* Required action
What you should output is the data below, unchanged in every character.

════════
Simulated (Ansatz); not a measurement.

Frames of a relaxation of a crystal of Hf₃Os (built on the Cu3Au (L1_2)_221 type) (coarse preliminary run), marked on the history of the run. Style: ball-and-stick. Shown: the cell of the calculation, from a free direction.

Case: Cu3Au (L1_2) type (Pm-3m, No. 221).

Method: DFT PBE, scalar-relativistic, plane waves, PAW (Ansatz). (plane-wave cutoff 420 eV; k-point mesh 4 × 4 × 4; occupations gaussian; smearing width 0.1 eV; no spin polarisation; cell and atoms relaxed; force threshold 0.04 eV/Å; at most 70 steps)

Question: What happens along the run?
════════

* Written answer
Simulated (Ansatz); not a measurement.

Frames of a relaxation of a crystal of Hf₃Os (built on the Cu3Au (L1_2)_221 type) (coarse preliminary run), marked on the history of the run. Style: ball-and-stick. Shown: the cell of the calculation, from a free direction.

Case: Cu3Au (L1_2) type (Pm-3m, No. 221).

Method: DFT PBE, scalar-relativistic, plane waves, PAW (Ansatz). (plane-wave cutoff 420 eV; k-point mesh 4 × 4 × 4; occupations gaussian; smearing width 0.1 eV; no spin polarisation; cell and atoms relaxed; force threshold 0.04 eV/Å; at most 70 steps)

Question: What happens along the run?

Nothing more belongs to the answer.